EXTRACTED RECORDS:
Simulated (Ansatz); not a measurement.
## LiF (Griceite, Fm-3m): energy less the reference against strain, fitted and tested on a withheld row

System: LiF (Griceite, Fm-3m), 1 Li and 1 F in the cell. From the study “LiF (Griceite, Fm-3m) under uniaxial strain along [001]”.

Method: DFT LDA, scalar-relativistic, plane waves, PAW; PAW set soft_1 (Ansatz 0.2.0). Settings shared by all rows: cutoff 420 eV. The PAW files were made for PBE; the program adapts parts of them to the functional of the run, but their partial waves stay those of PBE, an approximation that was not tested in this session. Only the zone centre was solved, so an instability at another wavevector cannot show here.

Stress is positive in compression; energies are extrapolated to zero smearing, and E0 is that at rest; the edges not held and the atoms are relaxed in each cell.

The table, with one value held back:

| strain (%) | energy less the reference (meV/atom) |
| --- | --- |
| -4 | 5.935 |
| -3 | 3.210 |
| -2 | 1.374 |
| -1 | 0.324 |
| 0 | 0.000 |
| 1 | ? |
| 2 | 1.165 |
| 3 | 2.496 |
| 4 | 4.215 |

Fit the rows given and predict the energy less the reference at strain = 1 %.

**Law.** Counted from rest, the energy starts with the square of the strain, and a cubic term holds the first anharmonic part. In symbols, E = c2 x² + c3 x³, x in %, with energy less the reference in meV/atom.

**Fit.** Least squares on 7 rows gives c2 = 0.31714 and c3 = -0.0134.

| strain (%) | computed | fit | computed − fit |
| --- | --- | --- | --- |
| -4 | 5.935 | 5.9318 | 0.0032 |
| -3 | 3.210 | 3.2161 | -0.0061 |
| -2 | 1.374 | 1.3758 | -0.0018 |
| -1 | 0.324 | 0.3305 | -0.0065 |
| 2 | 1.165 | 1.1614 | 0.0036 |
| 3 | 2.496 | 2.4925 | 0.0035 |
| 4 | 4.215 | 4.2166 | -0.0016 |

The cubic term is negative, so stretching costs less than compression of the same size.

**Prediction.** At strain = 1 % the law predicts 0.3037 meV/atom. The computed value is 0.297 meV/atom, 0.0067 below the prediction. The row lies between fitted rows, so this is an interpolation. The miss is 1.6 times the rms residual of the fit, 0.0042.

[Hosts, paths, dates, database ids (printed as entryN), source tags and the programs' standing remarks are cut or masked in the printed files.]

WORK ITEM: Restate the data verbatim through the "The cubic term" line.

WRITTEN RESPONSE:
Simulated (Ansatz); not a measurement.
## LiF (Griceite, Fm-3m): energy less the reference against strain, fitted and tested on a withheld row

System: LiF (Griceite, Fm-3m), 1 Li and 1 F in the cell. From the study “LiF (Griceite, Fm-3m) under uniaxial strain along [001]”.

Method: DFT LDA, scalar-relativistic, plane waves, PAW; PAW set soft_1 (Ansatz 0.2.0). Settings shared by all rows: cutoff 420 eV. The PAW files were made for PBE; the program adapts parts of them to the functional of the run, but their partial waves stay those of PBE, an approximation that was not tested in this session. Only the zone centre was solved, so an instability at another wavevector cannot show here.

Stress is positive in compression; energies are extrapolated to zero smearing, and E0 is that at rest; the edges not held and the atoms are relaxed in each cell.

The table, with one value held back:

| strain (%) | energy less the reference (meV/atom) |
| --- | --- |
| -4 | 5.935 |
| -3 | 3.210 |
| -2 | 1.374 |
| -1 | 0.324 |
| 0 | 0.000 |
| 1 | ? |
| 2 | 1.165 |
| 3 | 2.496 |
| 4 | 4.215 |

Fit the rows given and predict the energy less the reference at strain = 1 %.

**Law.** Counted from rest, the energy starts with the square of the strain, and a cubic term holds the first anharmonic part. In symbols, E = c2 x² + c3 x³, x in %, with energy less the reference in meV/atom.

**Fit.** Least squares on 7 rows gives c2 = 0.31714 and c3 = -0.0134.

| strain (%) | computed | fit | computed − fit |
| --- | --- | --- | --- |
| -4 | 5.935 | 5.9318 | 0.0032 |
| -3 | 3.210 | 3.2161 | -0.0061 |
| -2 | 1.374 | 1.3758 | -0.0018 |
| -1 | 0.324 | 0.3305 | -0.0065 |
| 2 | 1.165 | 1.1614 | 0.0036 |
| 3 | 2.496 | 2.4925 | 0.0035 |
| 4 | 4.215 | 4.2166 | -0.0016 |

The cubic term is negative, so stretching costs less than compression of the same size.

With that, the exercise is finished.